* [Available data]:
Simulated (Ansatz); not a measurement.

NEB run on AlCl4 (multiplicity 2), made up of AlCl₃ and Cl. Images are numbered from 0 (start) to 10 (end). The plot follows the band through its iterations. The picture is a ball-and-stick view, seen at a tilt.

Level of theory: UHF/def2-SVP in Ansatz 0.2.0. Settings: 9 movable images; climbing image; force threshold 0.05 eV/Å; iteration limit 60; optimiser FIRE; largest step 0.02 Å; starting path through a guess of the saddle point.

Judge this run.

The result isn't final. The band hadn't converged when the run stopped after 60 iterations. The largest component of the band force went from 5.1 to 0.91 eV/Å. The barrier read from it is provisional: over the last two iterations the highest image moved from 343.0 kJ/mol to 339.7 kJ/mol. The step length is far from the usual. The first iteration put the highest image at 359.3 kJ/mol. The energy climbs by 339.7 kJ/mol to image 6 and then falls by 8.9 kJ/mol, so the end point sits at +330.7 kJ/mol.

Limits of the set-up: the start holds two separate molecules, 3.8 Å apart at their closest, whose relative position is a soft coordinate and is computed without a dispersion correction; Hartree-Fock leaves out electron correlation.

* [Action item]:
Give the records above again, word for word.

* [Answer box]:
Simulated (Ansatz); not a measurement.

NEB run on AlCl4 (multiplicity 2), made up of AlCl₃ and Cl. Images are numbered from 0 (start) to 10 (end). The plot follows the band through its iterations. The picture is a ball-and-stick view, seen at a tilt.

Level of theory: UHF/def2-SVP in Ansatz 0.2.0. Settings: 9 movable images; climbing image; force threshold 0.05 eV/Å; iteration limit 60; optimiser FIRE; largest step 0.02 Å; starting path through a guess of the saddle point.

Judge this run.

The result isn't final. The band hadn't converged when the run stopped after 60 iterations. The largest component of the band force went from 5.1 to 0.91 eV/Å. The barrier read from it is provisional: over the last two iterations the highest image moved from 343.0 kJ/mol to 339.7 kJ/mol. The step length is far from the usual. The first iteration put the highest image at 359.3 kJ/mol. The energy climbs by 339.7 kJ/mol to image 6 and then falls by 8.9 kJ/mol, so the end point sits at +330.7 kJ/mol.

Limits of the set-up: the start holds two separate molecules, 3.8 Å apart at their closest, whose relative position is a soft coordinate and is computed without a dispersion correction; Hartree-Fock leaves out electron correlation.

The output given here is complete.